···

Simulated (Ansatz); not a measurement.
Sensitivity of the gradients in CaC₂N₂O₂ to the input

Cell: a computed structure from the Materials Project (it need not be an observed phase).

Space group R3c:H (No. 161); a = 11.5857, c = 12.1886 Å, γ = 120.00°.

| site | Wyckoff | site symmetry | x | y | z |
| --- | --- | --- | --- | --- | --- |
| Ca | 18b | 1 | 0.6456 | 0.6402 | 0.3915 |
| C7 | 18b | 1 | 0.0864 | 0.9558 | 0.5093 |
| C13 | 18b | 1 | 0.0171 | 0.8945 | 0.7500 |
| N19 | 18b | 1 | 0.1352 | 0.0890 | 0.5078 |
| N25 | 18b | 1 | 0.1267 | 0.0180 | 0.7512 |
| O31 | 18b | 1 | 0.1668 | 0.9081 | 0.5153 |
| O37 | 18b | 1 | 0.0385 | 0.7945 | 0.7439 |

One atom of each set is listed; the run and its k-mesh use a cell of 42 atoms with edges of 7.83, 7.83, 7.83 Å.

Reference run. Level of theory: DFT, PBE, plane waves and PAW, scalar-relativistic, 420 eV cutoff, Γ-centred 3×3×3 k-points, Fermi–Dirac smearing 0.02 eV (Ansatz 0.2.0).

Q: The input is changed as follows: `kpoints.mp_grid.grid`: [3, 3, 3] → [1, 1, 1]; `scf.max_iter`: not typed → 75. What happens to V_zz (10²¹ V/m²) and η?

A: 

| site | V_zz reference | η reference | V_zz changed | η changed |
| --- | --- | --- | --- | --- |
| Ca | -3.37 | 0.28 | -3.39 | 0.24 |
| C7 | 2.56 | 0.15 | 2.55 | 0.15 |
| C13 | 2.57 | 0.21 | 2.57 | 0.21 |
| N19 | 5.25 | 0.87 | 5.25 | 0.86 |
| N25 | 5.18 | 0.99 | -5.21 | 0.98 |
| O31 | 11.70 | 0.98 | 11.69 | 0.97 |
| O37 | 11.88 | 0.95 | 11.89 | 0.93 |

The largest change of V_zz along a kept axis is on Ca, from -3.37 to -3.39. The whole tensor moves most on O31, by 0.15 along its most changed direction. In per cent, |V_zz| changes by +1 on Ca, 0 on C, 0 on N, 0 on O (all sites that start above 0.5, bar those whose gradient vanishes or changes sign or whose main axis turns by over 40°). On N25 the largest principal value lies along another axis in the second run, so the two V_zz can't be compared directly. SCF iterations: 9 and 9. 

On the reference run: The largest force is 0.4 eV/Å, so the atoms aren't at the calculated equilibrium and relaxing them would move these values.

···

ACTIVITY: Print the listing above from its first line through the line with "symmetry | x | y | z |", and stop there.

EXERCISE SOLUTION:
Simulated (Ansatz); not a measurement.
Sensitivity of the gradients in CaC₂N₂O₂ to the input

Cell: a computed structure from the Materials Project (it need not be an observed phase).

Space group R3c:H (No. 161); a = 11.5857, c = 12.1886 Å, γ = 120.00°.

| site | Wyckoff | site symmetry | x | y | z |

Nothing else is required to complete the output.